> [REQUIRED ACTION] Would you print each of the entries below precisely as given?

> [MATERIAL SHOWN]
⁂

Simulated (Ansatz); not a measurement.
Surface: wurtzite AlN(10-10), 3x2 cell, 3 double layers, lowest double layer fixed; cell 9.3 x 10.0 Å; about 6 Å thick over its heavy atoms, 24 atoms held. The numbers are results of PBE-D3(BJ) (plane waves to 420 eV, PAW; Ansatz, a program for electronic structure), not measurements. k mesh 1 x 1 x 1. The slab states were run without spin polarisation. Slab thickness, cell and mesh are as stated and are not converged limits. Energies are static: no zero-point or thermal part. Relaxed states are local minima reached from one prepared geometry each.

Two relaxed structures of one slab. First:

⁂

> [PROBLEM SOLUTION]
Simulated (Ansatz); not a measurement.
Surface: wurtzite AlN(10-10), 3x2 cell, 3 double layers, lowest double layer fixed; cell 9.3 x 10.0 Å; about 6 Å thick over its heavy atoms, 24 atoms held. The numbers are results of PBE-D3(BJ) (plane waves to 420 eV, PAW; Ansatz, a program for electronic structure), not measurements. k mesh 1 x 1 x 1. The slab states were run without spin polarisation. Slab thickness, cell and mesh are as stated and are not converged limits. Energies are static: no zero-point or thermal part. Relaxed states are local minima reached from one prepared geometry each.

Two relaxed structures of one slab. First:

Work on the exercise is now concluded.